Assignment:
Return the lines exactly as they stand, from the first of the material through the line containing "VASP | Ansatz |".

Record excerpts:
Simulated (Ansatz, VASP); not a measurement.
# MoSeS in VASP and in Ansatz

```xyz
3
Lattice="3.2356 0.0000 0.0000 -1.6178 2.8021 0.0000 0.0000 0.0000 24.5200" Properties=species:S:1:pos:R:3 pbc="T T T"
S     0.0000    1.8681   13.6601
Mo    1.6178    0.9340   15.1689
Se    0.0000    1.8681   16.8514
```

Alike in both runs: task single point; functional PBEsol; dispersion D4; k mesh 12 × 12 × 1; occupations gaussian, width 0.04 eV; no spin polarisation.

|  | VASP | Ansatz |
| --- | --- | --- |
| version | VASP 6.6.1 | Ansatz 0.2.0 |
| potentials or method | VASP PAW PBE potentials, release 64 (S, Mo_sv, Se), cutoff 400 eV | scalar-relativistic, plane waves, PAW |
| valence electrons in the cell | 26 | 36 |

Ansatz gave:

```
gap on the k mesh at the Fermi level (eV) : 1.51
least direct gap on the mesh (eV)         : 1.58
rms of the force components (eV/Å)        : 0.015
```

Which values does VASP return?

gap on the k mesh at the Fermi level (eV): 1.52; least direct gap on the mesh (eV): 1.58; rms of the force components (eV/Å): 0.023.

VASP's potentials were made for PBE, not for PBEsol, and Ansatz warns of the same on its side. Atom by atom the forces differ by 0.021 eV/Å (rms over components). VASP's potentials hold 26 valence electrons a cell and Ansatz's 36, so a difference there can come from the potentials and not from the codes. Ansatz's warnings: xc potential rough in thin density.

Task solution:
Simulated (Ansatz, VASP); not a measurement.
# MoSeS in VASP and in Ansatz

```xyz
3
Lattice="3.2356 0.0000 0.0000 -1.6178 2.8021 0.0000 0.0000 0.0000 24.5200" Properties=species:S:1:pos:R:3 pbc="T T T"
S     0.0000    1.8681   13.6601
Mo    1.6178    0.9340   15.1689
Se    0.0000    1.8681   16.8514
```

Alike in both runs: task single point; functional PBEsol; dispersion D4; k mesh 12 × 12 × 1; occupations gaussian, width 0.04 eV; no spin polarisation.

|  | VASP | Ansatz |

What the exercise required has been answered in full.